• Work request: Please return, with no alterations, the lines below from the very first through the one that contains "VASP 6.6.1, plane".

• Supplied information:
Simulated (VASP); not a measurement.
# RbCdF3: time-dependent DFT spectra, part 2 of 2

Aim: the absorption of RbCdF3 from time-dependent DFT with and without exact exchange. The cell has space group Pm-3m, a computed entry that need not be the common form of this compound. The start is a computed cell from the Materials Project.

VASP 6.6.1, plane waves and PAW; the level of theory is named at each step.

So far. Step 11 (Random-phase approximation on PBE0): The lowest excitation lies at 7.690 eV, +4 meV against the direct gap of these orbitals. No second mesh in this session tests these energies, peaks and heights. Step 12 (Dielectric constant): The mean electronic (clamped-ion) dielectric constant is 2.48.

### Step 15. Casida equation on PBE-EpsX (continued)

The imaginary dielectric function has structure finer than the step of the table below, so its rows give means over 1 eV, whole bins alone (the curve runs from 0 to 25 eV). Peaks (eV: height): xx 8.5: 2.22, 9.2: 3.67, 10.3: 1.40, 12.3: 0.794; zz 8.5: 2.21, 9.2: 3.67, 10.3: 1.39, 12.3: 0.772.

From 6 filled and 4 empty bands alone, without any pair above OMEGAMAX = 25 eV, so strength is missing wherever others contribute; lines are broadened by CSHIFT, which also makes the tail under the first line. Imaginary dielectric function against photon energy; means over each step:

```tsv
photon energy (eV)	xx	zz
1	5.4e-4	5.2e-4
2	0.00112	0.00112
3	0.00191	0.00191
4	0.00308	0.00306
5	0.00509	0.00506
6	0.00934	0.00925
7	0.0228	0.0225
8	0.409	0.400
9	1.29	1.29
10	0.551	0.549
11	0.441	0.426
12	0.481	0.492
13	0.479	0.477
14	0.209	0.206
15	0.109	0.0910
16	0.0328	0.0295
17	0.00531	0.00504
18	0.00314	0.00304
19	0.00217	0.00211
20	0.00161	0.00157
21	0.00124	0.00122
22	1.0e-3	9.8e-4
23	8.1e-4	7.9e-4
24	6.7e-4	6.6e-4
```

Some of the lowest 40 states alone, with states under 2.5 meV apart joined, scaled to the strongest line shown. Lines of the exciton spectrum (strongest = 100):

• Your response:
Simulated (VASP); not a measurement.
# RbCdF3: time-dependent DFT spectra, part 2 of 2

Aim: the absorption of RbCdF3 from time-dependent DFT with and without exact exchange. The cell has space group Pm-3m, a computed entry that need not be the common form of this compound. The start is a computed cell from the Materials Project.

VASP 6.6.1, plane waves and PAW; the level of theory is named at each step.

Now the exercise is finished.